Top of Supplied records

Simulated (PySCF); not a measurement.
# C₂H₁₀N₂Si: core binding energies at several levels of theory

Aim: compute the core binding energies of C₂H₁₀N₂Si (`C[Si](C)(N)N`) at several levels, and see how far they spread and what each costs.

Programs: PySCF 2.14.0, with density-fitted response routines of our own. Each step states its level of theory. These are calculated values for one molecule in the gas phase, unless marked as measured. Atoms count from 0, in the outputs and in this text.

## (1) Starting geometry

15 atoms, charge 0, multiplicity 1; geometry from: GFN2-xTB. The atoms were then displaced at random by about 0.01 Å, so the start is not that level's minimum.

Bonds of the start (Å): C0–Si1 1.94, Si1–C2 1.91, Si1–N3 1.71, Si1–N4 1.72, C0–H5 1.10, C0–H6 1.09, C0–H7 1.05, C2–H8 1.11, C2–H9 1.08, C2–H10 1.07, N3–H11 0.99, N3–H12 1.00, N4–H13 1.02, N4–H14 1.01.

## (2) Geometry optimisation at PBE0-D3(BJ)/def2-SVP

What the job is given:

Bottom of Supplied records

▸ Assigned task: Your task is to quote, without any alteration, the lines running from the top of the records to the line that holds "Aim: compute the", both included.

▸ Exercise output:
Simulated (PySCF); not a measurement.
# C₂H₁₀N₂Si: core binding energies at several levels of theory

Aim: compute the core binding energies of C₂H₁₀N₂Si (`C[Si](C)(N)N`) at several levels, and see how far they spread and what each costs.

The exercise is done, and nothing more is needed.